» **Entries supplied**:
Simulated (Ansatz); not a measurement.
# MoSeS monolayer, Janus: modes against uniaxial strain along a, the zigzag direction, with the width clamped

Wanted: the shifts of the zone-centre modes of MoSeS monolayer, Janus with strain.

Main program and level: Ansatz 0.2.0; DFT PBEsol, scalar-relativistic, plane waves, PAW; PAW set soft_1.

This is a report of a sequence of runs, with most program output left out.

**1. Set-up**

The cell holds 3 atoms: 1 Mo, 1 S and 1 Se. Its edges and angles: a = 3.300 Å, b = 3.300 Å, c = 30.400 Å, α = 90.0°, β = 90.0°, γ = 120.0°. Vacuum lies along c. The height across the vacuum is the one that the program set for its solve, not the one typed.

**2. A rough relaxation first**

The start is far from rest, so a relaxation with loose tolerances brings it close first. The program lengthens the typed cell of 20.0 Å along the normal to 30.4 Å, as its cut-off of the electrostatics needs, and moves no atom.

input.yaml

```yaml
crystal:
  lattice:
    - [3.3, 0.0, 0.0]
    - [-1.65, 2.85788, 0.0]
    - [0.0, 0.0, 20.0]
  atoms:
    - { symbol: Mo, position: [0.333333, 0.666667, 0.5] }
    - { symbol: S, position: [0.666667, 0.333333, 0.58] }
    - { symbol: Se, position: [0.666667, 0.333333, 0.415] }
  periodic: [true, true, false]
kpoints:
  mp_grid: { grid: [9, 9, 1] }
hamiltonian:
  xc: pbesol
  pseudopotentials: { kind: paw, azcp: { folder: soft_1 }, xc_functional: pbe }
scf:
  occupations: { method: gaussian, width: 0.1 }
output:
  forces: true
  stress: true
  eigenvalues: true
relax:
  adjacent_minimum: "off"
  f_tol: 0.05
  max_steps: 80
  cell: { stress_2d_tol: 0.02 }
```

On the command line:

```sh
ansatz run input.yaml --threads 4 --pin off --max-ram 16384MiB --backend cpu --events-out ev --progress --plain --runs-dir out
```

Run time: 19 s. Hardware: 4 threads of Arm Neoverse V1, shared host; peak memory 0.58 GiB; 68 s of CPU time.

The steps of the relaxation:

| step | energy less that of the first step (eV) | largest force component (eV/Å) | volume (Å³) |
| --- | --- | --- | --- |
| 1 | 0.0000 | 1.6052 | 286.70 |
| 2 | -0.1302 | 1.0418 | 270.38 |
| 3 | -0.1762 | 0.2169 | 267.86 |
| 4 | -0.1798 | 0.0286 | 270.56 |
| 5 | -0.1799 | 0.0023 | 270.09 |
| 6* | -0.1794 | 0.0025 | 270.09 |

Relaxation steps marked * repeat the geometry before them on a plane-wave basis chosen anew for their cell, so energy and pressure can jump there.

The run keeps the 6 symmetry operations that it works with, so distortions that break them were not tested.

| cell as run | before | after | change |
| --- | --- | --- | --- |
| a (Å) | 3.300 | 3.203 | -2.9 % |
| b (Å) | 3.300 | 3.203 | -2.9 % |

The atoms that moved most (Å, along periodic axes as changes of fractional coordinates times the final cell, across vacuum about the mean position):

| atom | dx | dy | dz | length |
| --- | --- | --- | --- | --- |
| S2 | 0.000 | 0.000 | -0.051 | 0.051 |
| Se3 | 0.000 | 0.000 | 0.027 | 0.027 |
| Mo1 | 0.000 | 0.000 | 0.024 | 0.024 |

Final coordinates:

» **Work item**:
Print only the lines from the top of the data above down to the line holding "0.0025 | 270.09 |", inclusive.

» **Exercise result**:
Simulated (Ansatz); not a measurement.
# MoSeS monolayer, Janus: modes against uniaxial strain along a, the zigzag direction, with the width clamped

Wanted: the shifts of the zone-centre modes of MoSeS monolayer, Janus with strain.

Main program and level: Ansatz 0.2.0; DFT PBEsol, scalar-relativistic, plane waves, PAW; PAW set soft_1.

This is a report of a sequence of runs, with most program output left out.

**1. Set-up**

The cell holds 3 atoms: 1 Mo, 1 S and 1 Se. Its edges and angles: a = 3.300 Å, b = 3.300 Å, c = 30.400 Å, α = 90.0°, β = 90.0°, γ = 120.0°. Vacuum lies along c. The height across the vacuum is the one that the program set for its solve, not the one typed.

**2. A rough relaxation first**

The start is far from rest, so a relaxation with loose tolerances brings it close first. The program lengthens the typed cell of 20.0 Å along the normal to 30.4 Å, as its cut-off of the electrostatics needs, and moves no atom.

input.yaml

```yaml
crystal:
  lattice:
    - [3.3, 0.0, 0.0]
    - [-1.65, 2.85788, 0.0]
    - [0.0, 0.0, 20.0]
  atoms:
    - { symbol: Mo, position: [0.333333, 0.666667, 0.5] }
    - { symbol: S, position: [0.666667, 0.333333, 0.58] }
    - { symbol: Se, position: [0.666667, 0.333333, 0.415] }
  periodic: [true, true, false]
kpoints:
  mp_grid: { grid: [9, 9, 1] }
hamiltonian:
  xc: pbesol
  pseudopotentials: { kind: paw, azcp: { folder: soft_1 }, xc_functional: pbe }
scf:
  occupations: { method: gaussian, width: 0.1 }
output:
  forces: true
  stress: true
  eigenvalues: true
relax:
  adjacent_minimum: "off"
  f_tol: 0.05
  max_steps: 80
  cell: { stress_2d_tol: 0.02 }
```

On the command line:

```sh
ansatz run input.yaml --threads 4 --pin off --max-ram 16384MiB --backend cpu --events-out ev --progress --plain --runs-dir out
```

Run time: 19 s. Hardware: 4 threads of Arm Neoverse V1, shared host; peak memory 0.58 GiB; 68 s of CPU time.

The steps of the relaxation:

| step | energy less that of the first step (eV) | largest force component (eV/Å) | volume (Å³) |
| --- | --- | --- | --- |
| 1 | 0.0000 | 1.6052 | 286.70 |
| 2 | -0.1302 | 1.0418 | 270.38 |
| 3 | -0.1762 | 0.2169 | 267.86 |
| 4 | -0.1798 | 0.0286 | 270.56 |
| 5 | -0.1799 | 0.0023 | 270.09 |
| 6* | -0.1794 | 0.0025 | 270.09 |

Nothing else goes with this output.